EXTRACTED INFORMATION:
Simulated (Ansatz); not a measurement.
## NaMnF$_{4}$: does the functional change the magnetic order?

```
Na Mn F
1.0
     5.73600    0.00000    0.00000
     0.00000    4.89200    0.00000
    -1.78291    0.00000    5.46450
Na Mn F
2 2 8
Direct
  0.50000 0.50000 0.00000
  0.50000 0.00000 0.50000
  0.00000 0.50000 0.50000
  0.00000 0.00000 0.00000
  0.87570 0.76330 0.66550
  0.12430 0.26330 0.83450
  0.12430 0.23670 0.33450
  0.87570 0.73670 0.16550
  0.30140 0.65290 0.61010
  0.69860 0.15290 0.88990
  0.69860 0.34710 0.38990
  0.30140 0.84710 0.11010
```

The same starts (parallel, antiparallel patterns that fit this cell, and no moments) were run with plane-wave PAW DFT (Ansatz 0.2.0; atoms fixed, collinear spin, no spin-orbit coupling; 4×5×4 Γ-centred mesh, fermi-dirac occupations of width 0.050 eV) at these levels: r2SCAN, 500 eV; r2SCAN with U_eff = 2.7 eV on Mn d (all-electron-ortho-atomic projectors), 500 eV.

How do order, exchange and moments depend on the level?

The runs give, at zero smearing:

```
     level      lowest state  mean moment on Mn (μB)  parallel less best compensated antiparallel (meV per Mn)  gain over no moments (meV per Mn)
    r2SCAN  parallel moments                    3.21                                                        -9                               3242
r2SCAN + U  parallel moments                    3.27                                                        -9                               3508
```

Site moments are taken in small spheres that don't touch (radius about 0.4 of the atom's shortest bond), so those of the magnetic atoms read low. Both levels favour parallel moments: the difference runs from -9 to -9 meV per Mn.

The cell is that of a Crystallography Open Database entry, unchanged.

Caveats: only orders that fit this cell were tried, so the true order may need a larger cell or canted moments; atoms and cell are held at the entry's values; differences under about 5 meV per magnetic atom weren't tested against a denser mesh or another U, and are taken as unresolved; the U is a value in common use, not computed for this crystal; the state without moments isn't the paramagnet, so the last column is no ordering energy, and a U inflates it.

TASK ITEM:
Quote only the stretch of lines that starts the data above and ends with the line containing "Site moments are", both included.

WORKED SOLUTION:
Simulated (Ansatz); not a measurement.
## NaMnF$_{4}$: does the functional change the magnetic order?

```
Na Mn F
1.0
     5.73600    0.00000    0.00000
     0.00000    4.89200    0.00000
    -1.78291    0.00000    5.46450
Na Mn F
2 2 8
Direct
  0.50000 0.50000 0.00000
  0.50000 0.00000 0.50000
  0.00000 0.50000 0.50000
  0.00000 0.00000 0.00000
  0.87570 0.76330 0.66550
  0.12430 0.26330 0.83450
  0.12430 0.23670 0.33450
  0.87570 0.73670 0.16550
  0.30140 0.65290 0.61010
  0.69860 0.15290 0.88990
  0.69860 0.34710 0.38990
  0.30140 0.84710 0.11010
```

The same starts (parallel, antiparallel patterns that fit this cell, and no moments) were run with plane-wave PAW DFT (Ansatz 0.2.0; atoms fixed, collinear spin, no spin-orbit coupling; 4×5×4 Γ-centred mesh, fermi-dirac occupations of width 0.050 eV) at these levels: r2SCAN, 500 eV; r2SCAN with U_eff = 2.7 eV on Mn d (all-electron-ortho-atomic projectors), 500 eV.

How do order, exchange and moments depend on the level?

The runs give, at zero smearing:

```
     level      lowest state  mean moment on Mn (μB)  parallel less best compensated antiparallel (meV per Mn)  gain over no moments (meV per Mn)
    r2SCAN  parallel moments                    3.21                                                        -9                               3242
r2SCAN + U  parallel moments                    3.27                                                        -9                               3508
```

Site moments are taken in small spheres that don't touch (radius about 0.4 of the atom's shortest bond), so those of the magnetic atoms read low. Both levels favour parallel moments: the difference runs from -9 to -9 meV per Mn.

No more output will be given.